── Supplied information

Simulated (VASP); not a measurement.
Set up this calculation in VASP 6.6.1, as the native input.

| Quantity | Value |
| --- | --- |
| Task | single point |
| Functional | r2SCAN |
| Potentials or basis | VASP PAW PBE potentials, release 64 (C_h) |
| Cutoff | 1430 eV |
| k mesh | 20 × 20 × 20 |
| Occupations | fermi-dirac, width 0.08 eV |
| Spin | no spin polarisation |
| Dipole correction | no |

────

[Work request]:
Reproduce the entries above in full, so that each one reads exactly as before.

[Answer space]:
Simulated (VASP); not a measurement.
Set up this calculation in VASP 6.6.1, as the native input.

| Quantity | Value |
| --- | --- |
| Task | single point |
| Functional | r2SCAN |
| Potentials or basis | VASP PAW PBE potentials, release 64 (C_h) |
| Cutoff | 1430 eV |
| k mesh | 20 × 20 × 20 |
| Occupations | fermi-dirac, width 0.08 eV |
| Spin | no spin polarisation |
| Dipole correction | no |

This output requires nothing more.